Assignment:
When the line containing "k_BT = 0.05170" is reached, include it and end there; set down verbatim every line before it, starting at the top of the records.

Information shown:
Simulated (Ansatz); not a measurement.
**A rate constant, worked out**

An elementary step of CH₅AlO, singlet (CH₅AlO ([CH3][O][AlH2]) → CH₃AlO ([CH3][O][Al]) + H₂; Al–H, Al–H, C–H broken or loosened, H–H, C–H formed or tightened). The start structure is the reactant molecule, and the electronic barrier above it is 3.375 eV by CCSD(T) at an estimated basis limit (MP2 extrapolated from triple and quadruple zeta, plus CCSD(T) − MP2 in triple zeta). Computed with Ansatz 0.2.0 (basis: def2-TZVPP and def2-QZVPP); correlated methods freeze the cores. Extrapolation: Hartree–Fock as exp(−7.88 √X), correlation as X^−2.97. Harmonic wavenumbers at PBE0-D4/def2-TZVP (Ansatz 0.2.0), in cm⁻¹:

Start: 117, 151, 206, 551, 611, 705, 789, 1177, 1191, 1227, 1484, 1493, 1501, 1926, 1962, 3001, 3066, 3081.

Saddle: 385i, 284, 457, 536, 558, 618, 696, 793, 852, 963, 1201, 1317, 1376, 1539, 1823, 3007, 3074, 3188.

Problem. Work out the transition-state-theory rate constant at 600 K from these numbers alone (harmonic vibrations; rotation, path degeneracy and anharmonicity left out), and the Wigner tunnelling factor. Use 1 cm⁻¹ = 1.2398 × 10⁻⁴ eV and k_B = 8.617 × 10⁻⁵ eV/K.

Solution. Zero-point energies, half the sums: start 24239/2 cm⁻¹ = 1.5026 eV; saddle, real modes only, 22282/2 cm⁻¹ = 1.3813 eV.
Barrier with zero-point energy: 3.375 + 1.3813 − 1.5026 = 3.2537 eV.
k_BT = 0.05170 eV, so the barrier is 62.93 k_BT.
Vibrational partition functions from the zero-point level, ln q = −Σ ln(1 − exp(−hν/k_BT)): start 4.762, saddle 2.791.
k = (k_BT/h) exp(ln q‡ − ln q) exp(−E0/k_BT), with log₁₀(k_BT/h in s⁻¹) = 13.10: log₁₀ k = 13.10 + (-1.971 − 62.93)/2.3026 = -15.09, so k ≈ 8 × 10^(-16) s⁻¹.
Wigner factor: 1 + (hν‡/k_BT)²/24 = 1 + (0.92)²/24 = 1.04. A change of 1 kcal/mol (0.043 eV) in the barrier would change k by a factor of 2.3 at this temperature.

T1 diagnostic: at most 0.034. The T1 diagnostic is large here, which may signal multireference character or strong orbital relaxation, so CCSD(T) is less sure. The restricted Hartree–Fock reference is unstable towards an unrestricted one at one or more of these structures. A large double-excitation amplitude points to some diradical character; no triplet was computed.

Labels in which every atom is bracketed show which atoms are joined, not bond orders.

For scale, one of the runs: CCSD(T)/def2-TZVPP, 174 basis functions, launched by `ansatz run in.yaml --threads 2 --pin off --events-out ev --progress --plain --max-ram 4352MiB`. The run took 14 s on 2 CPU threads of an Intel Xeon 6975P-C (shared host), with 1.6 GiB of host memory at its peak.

Your solution:
Simulated (Ansatz); not a measurement.
**A rate constant, worked out**

An elementary step of CH₅AlO, singlet (CH₅AlO ([CH3][O][AlH2]) → CH₃AlO ([CH3][O][Al]) + H₂; Al–H, Al–H, C–H broken or loosened, H–H, C–H formed or tightened). The start structure is the reactant molecule, and the electronic barrier above it is 3.375 eV by CCSD(T) at an estimated basis limit (MP2 extrapolated from triple and quadruple zeta, plus CCSD(T) − MP2 in triple zeta). Computed with Ansatz 0.2.0 (basis: def2-TZVPP and def2-QZVPP); correlated methods freeze the cores. Extrapolation: Hartree–Fock as exp(−7.88 √X), correlation as X^−2.97. Harmonic wavenumbers at PBE0-D4/def2-TZVP (Ansatz 0.2.0), in cm⁻¹:

Start: 117, 151, 206, 551, 611, 705, 789, 1177, 1191, 1227, 1484, 1493, 1501, 1926, 1962, 3001, 3066, 3081.

Saddle: 385i, 284, 457, 536, 558, 618, 696, 793, 852, 963, 1201, 1317, 1376, 1539, 1823, 3007, 3074, 3188.

Problem. Work out the transition-state-theory rate constant at 600 K from these numbers alone (harmonic vibrations; rotation, path degeneracy and anharmonicity left out), and the Wigner tunnelling factor. Use 1 cm⁻¹ = 1.2398 × 10⁻⁴ eV and k_B = 8.617 × 10⁻⁵ eV/K.

Solution. Zero-point energies, half the sums: start 24239/2 cm⁻¹ = 1.5026 eV; saddle, real modes only, 22282/2 cm⁻¹ = 1.3813 eV.
Barrier with zero-point energy: 3.375 + 1.3813 − 1.5026 = 3.2537 eV.
k_BT = 0.05170 eV, so the barrier is 62.93 k_BT.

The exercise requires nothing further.